[Dataset records]:
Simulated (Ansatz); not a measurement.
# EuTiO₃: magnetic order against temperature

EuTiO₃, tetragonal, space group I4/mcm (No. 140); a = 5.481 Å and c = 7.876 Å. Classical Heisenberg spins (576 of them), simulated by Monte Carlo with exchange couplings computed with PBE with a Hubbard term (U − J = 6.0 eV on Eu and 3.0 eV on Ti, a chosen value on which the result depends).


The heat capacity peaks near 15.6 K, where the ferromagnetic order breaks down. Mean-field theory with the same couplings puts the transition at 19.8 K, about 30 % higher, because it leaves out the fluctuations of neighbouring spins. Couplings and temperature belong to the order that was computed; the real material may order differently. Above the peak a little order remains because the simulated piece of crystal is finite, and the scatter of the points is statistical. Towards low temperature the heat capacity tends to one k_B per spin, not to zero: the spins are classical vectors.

[Work request]: From the data above, return every line from the line that has "# EuTiO₃: magnetic order against temperature" up to and including the line that has "EuTiO₃, tetragonal, space", exactly.

[Task answer]:
# EuTiO₃: magnetic order against temperature

EuTiO₃, tetragonal, space group I4/mcm (No. 140); a = 5.481 Å and c = 7.876 Å. Classical Heisenberg spins (576 of them), simulated by Monte Carlo with exchange couplings computed with PBE with a Hubbard term (U − J = 6.0 eV on Eu and 3.0 eV on Ti, a chosen value on which the result depends).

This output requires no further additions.